Information supplied:

+ + + +

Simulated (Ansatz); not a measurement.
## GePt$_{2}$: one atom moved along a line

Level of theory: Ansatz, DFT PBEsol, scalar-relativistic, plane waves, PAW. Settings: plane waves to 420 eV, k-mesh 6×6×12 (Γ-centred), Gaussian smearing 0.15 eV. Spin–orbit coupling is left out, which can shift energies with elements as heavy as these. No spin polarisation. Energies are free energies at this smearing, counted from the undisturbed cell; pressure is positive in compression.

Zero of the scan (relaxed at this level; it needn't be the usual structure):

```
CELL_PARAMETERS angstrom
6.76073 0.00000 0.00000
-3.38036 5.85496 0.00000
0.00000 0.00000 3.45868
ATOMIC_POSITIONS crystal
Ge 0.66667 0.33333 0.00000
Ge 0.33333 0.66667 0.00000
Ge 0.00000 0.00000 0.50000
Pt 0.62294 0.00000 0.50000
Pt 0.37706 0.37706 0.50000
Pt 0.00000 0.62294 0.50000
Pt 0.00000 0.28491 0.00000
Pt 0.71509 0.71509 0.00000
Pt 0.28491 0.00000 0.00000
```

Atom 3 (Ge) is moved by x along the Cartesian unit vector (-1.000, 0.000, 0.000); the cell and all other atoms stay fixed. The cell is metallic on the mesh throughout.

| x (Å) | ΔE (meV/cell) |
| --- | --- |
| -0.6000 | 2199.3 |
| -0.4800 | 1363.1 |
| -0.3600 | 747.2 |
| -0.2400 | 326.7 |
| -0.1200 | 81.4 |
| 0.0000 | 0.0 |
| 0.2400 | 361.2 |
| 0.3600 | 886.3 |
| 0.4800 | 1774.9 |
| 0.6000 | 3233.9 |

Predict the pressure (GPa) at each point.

+ + + +

Assigned task: Print exactly, and only, the lines beginning at the top of the listing and ending at the line with "along a line".

Result:
Simulated (Ansatz); not a measurement.
## GePt$_{2}$: one atom moved along a line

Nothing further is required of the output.